**DATASET EXCERPTS:**
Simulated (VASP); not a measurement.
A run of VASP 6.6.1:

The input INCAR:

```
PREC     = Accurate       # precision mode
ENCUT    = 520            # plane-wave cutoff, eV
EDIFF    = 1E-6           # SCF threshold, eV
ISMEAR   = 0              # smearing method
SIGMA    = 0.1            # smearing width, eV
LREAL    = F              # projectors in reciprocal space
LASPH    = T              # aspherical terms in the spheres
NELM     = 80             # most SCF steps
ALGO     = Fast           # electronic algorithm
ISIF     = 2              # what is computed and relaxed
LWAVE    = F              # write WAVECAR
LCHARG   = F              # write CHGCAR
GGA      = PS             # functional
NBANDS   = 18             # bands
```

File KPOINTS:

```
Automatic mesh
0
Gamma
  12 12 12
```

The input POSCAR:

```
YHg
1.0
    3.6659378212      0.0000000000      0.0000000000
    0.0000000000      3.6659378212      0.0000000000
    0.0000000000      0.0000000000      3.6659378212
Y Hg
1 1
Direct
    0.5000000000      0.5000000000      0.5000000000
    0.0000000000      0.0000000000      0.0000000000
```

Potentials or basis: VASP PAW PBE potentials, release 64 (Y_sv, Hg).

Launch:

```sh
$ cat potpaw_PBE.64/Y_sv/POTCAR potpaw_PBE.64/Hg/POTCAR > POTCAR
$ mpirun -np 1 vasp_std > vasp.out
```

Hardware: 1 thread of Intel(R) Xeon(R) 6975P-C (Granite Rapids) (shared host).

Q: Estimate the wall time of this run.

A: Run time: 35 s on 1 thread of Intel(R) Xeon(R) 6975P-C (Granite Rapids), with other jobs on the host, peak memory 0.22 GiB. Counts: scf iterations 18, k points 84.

**ACTION ITEM:** Your reply should hold only the lines from the first line of the records through the one with "Q: Estimate the wall time of this run.", reproduced word for word.

**RESPONSE AREA:**
Simulated (VASP); not a measurement.
A run of VASP 6.6.1:

The input INCAR:

```
PREC     = Accurate       # precision mode
ENCUT    = 520            # plane-wave cutoff, eV
EDIFF    = 1E-6           # SCF threshold, eV
ISMEAR   = 0              # smearing method
SIGMA    = 0.1            # smearing width, eV
LREAL    = F              # projectors in reciprocal space
LASPH    = T              # aspherical terms in the spheres
NELM     = 80             # most SCF steps
ALGO     = Fast           # electronic algorithm
ISIF     = 2              # what is computed and relaxed
LWAVE    = F              # write WAVECAR
LCHARG   = F              # write CHGCAR
GGA      = PS             # functional
NBANDS   = 18             # bands
```

File KPOINTS:

```
Automatic mesh
0
Gamma
  12 12 12
```

The input POSCAR:

```
YHg
1.0
    3.6659378212      0.0000000000      0.0000000000
    0.0000000000      3.6659378212      0.0000000000
    0.0000000000      0.0000000000      3.6659378212
Y Hg
1 1
Direct
    0.5000000000      0.5000000000      0.5000000000
    0.0000000000      0.0000000000      0.0000000000
```

Potentials or basis: VASP PAW PBE potentials, release 64 (Y_sv, Hg).

Launch:

```sh
$ cat potpaw_PBE.64/Y_sv/POTCAR potpaw_PBE.64/Hg/POTCAR > POTCAR
$ mpirun -np 1 vasp_std > vasp.out
```

Hardware: 1 thread of Intel(R) Xeon(R) 6975P-C (Granite Rapids) (shared host).

Q: Estimate the wall time of this run.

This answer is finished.